Given information.
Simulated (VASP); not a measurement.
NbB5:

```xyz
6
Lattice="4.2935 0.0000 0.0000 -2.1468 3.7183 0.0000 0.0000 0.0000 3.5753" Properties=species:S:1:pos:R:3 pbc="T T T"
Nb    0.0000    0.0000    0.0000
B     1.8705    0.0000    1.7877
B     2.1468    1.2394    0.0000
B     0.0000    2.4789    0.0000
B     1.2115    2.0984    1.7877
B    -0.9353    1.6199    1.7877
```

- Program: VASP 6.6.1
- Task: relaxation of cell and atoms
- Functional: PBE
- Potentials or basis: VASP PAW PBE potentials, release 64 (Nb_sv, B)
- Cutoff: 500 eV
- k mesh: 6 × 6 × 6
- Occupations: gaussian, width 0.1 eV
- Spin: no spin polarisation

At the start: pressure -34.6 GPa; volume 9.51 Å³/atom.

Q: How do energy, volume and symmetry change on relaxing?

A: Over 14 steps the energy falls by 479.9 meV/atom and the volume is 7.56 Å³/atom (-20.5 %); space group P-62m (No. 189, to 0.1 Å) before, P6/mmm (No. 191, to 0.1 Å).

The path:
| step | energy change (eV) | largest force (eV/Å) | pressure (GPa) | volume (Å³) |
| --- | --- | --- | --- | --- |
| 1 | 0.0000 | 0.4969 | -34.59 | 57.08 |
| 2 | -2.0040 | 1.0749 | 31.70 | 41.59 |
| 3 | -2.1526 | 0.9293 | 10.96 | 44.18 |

Work request. Every entry shown earlier is to be returned exactly, line for line.

Result.
Simulated (VASP); not a measurement.
NbB5:

```xyz
6
Lattice="4.2935 0.0000 0.0000 -2.1468 3.7183 0.0000 0.0000 0.0000 3.5753" Properties=species:S:1:pos:R:3 pbc="T T T"
Nb    0.0000    0.0000    0.0000
B     1.8705    0.0000    1.7877
B     2.1468    1.2394    0.0000
B     0.0000    2.4789    0.0000
B     1.2115    2.0984    1.7877
B    -0.9353    1.6199    1.7877
```

- Program: VASP 6.6.1
- Task: relaxation of cell and atoms
- Functional: PBE
- Potentials or basis: VASP PAW PBE potentials, release 64 (Nb_sv, B)
- Cutoff: 500 eV
- k mesh: 6 × 6 × 6
- Occupations: gaussian, width 0.1 eV
- Spin: no spin polarisation

At the start: pressure -34.6 GPa; volume 9.51 Å³/atom.

Q: How do energy, volume and symmetry change on relaxing?

A: Over 14 steps the energy falls by 479.9 meV/atom and the volume is 7.56 Å³/atom (-20.5 %); space group P-62m (No. 189, to 0.1 Å) before, P6/mmm (No. 191, to 0.1 Å).

The path:
| step | energy change (eV) | largest force (eV/Å) | pressure (GPa) | volume (Å³) |
| --- | --- | --- | --- | --- |
| 1 | 0.0000 | 0.4969 | -34.59 | 57.08 |
| 2 | -2.0040 | 1.0749 | 31.70 | 41.59 |
| 3 | -2.1526 | 0.9293 | 10.96 | 44.18 |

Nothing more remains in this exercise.